Work order | For this exercise, restate word for word only the lines from the first line of the data to the line containing "The task, for".

━━ Data extract

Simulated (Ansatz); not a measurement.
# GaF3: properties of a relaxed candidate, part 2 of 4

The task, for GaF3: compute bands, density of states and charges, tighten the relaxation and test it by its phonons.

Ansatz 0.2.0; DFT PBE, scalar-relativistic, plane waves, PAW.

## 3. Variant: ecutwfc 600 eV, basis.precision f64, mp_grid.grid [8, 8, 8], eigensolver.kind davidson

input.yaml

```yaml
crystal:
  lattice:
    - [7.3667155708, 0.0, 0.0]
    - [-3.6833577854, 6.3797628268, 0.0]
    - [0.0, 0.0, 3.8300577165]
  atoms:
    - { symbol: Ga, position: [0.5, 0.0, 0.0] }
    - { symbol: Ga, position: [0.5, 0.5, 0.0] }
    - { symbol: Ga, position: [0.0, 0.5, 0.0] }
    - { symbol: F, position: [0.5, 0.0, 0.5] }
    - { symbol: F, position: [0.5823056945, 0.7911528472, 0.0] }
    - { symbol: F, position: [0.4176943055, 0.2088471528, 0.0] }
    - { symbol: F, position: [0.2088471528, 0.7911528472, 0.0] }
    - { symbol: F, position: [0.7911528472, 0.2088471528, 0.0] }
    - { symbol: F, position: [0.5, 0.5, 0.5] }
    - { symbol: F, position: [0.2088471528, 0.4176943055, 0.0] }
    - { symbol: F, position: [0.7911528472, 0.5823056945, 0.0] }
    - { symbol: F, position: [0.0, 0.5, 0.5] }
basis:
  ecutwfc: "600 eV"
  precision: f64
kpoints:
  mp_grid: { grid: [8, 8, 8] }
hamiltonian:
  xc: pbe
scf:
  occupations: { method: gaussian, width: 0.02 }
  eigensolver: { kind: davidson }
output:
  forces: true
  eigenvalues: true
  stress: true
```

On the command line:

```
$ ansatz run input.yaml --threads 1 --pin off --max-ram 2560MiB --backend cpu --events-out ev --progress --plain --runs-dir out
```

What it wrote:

━━━━

Worked solution |
Simulated (Ansatz); not a measurement.
# GaF3: properties of a relaxed candidate, part 2 of 4

The task, for GaF3: compute bands, density of states and charges, tighten the relaxation and test it by its phonons.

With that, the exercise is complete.